-- Opening Marker --
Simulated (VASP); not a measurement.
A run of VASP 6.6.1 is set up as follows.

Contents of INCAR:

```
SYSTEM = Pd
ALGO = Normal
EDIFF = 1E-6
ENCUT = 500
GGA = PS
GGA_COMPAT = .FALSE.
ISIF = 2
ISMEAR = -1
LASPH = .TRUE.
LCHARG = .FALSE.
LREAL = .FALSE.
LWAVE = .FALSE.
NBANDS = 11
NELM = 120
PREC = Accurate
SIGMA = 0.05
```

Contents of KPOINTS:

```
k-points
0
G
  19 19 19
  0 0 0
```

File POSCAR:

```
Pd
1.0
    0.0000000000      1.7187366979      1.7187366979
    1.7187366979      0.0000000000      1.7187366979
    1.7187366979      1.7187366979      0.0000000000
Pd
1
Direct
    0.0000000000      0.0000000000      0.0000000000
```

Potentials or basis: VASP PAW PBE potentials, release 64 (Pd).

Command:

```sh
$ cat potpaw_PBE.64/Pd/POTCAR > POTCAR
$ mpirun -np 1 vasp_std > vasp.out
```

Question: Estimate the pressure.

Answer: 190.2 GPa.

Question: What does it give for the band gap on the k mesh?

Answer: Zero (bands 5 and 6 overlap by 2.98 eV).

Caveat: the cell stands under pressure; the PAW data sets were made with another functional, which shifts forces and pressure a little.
-- Closing Marker --

▸ **WORK TASK**
Retype the first line of the entries and every line after it, please, through the line that contains "Question: What does". Add nothing.

▸ **WRITTEN REPLY**
Simulated (VASP); not a measurement.
A run of VASP 6.6.1 is set up as follows.

Contents of INCAR:

```
SYSTEM = Pd
ALGO = Normal
EDIFF = 1E-6
ENCUT = 500
GGA = PS
GGA_COMPAT = .FALSE.
ISIF = 2
ISMEAR = -1
LASPH = .TRUE.
LCHARG = .FALSE.
LREAL = .FALSE.
LWAVE = .FALSE.
NBANDS = 11
NELM = 120
PREC = Accurate
SIGMA = 0.05
```

Contents of KPOINTS:

```
k-points
0
G
  19 19 19
  0 0 0
```

File POSCAR:

```
Pd
1.0
    0.0000000000      1.7187366979      1.7187366979
    1.7187366979      0.0000000000      1.7187366979
    1.7187366979      1.7187366979      0.0000000000
Pd
1
Direct
    0.0000000000      0.0000000000      0.0000000000
```

Potentials or basis: VASP PAW PBE potentials, release 64 (Pd).

Command:

```sh
$ cat potpaw_PBE.64/Pd/POTCAR > POTCAR
$ mpirun -np 1 vasp_std > vasp.out
```

Question: Estimate the pressure.

Answer: 190.2 GPa.

Question: What does it give for the band gap on the k mesh?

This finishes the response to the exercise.